(Source data)
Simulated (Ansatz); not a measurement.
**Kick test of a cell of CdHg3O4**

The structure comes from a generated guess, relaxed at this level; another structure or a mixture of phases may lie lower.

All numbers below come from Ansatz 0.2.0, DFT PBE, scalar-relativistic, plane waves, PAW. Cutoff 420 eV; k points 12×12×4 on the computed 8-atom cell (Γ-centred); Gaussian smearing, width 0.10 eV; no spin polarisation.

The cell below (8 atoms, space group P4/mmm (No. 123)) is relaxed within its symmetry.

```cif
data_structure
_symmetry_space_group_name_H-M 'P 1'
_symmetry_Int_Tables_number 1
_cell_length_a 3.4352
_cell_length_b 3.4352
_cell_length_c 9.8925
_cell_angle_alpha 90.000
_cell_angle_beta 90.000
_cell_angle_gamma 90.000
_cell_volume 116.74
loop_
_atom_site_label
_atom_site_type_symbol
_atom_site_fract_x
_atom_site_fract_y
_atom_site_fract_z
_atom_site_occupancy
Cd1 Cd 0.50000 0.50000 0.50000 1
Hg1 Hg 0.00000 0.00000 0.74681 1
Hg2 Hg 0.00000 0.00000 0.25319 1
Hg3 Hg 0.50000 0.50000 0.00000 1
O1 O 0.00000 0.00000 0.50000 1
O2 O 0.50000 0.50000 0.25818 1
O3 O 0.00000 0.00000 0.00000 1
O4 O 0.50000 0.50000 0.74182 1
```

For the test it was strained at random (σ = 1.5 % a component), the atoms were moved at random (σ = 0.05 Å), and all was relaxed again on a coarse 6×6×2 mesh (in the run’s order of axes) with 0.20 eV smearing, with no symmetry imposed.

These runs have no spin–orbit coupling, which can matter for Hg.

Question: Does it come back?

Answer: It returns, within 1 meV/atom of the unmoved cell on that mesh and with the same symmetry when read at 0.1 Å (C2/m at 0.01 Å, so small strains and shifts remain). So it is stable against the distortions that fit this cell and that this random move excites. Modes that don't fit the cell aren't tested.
(End Source data)

Exercise ::
From the first line of the data above through the line containing "Question: Does it come back?", repeat each line exactly, and add nothing.

Expected answer ::
Simulated (Ansatz); not a measurement.
**Kick test of a cell of CdHg3O4**

The structure comes from a generated guess, relaxed at this level; another structure or a mixture of phases may lie lower.

All numbers below come from Ansatz 0.2.0, DFT PBE, scalar-relativistic, plane waves, PAW. Cutoff 420 eV; k points 12×12×4 on the computed 8-atom cell (Γ-centred); Gaussian smearing, width 0.10 eV; no spin polarisation.

The cell below (8 atoms, space group P4/mmm (No. 123)) is relaxed within its symmetry.

```cif
data_structure
_symmetry_space_group_name_H-M 'P 1'
_symmetry_Int_Tables_number 1
_cell_length_a 3.4352
_cell_length_b 3.4352
_cell_length_c 9.8925
_cell_angle_alpha 90.000
_cell_angle_beta 90.000
_cell_angle_gamma 90.000
_cell_volume 116.74
loop_
_atom_site_label
_atom_site_type_symbol
_atom_site_fract_x
_atom_site_fract_y
_atom_site_fract_z
_atom_site_occupancy
Cd1 Cd 0.50000 0.50000 0.50000 1
Hg1 Hg 0.00000 0.00000 0.74681 1
Hg2 Hg 0.00000 0.00000 0.25319 1
Hg3 Hg 0.50000 0.50000 0.00000 1
O1 O 0.00000 0.00000 0.50000 1
O2 O 0.50000 0.50000 0.25818 1
O3 O 0.00000 0.00000 0.00000 1
O4 O 0.50000 0.50000 0.74182 1
```

For the test it was strained at random (σ = 1.5 % a component), the atoms were moved at random (σ = 0.05 Å), and all was relaxed again on a coarse 6×6×2 mesh (in the run’s order of axes) with 0.20 eV smearing, with no symmetry imposed.

These runs have no spin–orbit coupling, which can matter for Hg.

Question: Does it come back?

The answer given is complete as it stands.